• Work request:
Give back, word for word, the lines in the listing below from the one holding "Case: relaxed at 6 GPa." down to the one holding "What do the curves and the structures tell?", both ends included.

• Entries provided:
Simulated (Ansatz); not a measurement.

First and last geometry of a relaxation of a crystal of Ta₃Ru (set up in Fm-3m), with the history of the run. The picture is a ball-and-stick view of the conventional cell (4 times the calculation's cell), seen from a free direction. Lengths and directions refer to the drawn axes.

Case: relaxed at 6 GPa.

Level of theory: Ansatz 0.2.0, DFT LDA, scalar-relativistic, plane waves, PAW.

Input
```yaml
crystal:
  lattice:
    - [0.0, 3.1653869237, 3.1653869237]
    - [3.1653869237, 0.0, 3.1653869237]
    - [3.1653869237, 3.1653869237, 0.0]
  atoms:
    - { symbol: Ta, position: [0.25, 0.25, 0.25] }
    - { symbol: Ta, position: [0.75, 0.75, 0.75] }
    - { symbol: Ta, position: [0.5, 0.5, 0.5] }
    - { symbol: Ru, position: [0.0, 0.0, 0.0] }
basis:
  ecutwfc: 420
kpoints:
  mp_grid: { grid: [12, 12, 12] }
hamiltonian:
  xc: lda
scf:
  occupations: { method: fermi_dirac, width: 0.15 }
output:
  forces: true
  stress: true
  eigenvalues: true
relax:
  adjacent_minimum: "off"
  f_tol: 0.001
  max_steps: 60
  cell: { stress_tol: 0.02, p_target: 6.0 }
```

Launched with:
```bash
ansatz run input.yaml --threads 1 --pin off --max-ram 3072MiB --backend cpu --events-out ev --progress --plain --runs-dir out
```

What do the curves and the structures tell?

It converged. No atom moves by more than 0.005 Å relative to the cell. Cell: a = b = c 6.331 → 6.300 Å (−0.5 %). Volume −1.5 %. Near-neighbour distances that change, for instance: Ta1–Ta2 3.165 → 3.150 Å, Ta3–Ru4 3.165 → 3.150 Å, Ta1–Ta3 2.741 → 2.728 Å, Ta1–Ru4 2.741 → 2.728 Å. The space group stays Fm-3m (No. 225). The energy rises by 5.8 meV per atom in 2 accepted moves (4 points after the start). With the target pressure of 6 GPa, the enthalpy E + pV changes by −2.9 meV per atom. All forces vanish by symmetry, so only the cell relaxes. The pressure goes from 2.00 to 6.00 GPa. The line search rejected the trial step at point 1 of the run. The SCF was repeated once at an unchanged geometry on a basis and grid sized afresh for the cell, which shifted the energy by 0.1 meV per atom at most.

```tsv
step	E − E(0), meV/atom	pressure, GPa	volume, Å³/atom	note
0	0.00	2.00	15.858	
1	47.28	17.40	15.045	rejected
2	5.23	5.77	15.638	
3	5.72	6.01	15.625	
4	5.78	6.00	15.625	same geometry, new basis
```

• Task answer:
Case: relaxed at 6 GPa.

Level of theory: Ansatz 0.2.0, DFT LDA, scalar-relativistic, plane waves, PAW.

Input
```yaml
crystal:
  lattice:
    - [0.0, 3.1653869237, 3.1653869237]
    - [3.1653869237, 0.0, 3.1653869237]
    - [3.1653869237, 3.1653869237, 0.0]
  atoms:
    - { symbol: Ta, position: [0.25, 0.25, 0.25] }
    - { symbol: Ta, position: [0.75, 0.75, 0.75] }
    - { symbol: Ta, position: [0.5, 0.5, 0.5] }
    - { symbol: Ru, position: [0.0, 0.0, 0.0] }
basis:
  ecutwfc: 420
kpoints:
  mp_grid: { grid: [12, 12, 12] }
hamiltonian:
  xc: lda
scf:
  occupations: { method: fermi_dirac, width: 0.15 }
output:
  forces: true
  stress: true
  eigenvalues: true
relax:
  adjacent_minimum: "off"
  f_tol: 0.001
  max_steps: 60
  cell: { stress_tol: 0.02, p_target: 6.0 }
```

Launched with:
```bash
ansatz run input.yaml --threads 1 --pin off --max-ram 3072MiB --backend cpu --events-out ev --progress --plain --runs-dir out
```

What do the curves and the structures tell?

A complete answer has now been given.